The first line of the data below and every line after it, through the one with "Report form: the", must be transcribed without change.

=== Begin Enclosure ===
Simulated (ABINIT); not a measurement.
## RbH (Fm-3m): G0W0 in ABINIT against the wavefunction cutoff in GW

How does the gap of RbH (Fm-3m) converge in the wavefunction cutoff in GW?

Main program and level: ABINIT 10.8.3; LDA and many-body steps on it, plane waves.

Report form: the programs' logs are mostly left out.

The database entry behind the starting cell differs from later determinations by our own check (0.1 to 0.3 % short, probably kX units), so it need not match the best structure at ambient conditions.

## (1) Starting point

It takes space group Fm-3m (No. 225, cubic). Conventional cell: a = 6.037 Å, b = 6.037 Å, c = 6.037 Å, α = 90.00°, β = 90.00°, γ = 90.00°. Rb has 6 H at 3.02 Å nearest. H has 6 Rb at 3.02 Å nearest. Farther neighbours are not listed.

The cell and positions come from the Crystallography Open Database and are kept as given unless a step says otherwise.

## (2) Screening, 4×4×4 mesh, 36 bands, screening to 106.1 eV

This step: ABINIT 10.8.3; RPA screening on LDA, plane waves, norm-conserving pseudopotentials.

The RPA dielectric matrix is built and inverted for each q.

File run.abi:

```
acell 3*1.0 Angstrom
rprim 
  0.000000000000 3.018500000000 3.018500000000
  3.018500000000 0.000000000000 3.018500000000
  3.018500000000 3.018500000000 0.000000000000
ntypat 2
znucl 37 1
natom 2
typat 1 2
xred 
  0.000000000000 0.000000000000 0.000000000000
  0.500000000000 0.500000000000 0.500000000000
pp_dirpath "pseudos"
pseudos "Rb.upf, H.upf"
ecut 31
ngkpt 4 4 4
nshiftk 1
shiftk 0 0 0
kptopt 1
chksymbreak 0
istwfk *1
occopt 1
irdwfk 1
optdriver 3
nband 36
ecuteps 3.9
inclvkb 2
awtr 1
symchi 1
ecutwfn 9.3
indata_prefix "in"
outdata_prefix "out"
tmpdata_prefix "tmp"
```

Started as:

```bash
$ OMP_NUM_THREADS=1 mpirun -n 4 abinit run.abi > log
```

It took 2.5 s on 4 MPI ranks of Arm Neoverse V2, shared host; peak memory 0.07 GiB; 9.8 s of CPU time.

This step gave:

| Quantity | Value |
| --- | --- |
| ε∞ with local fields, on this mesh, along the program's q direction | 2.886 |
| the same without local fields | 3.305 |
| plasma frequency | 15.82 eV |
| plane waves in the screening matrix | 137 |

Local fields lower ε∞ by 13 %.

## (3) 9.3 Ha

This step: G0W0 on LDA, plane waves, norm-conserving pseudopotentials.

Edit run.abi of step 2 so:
=== End Enclosure ===

§ Expected answer:
Simulated (ABINIT); not a measurement.
## RbH (Fm-3m): G0W0 in ABINIT against the wavefunction cutoff in GW

How does the gap of RbH (Fm-3m) converge in the wavefunction cutoff in GW?

Main program and level: ABINIT 10.8.3; LDA and many-body steps on it, plane waves.

Report form: the programs' logs are mostly left out.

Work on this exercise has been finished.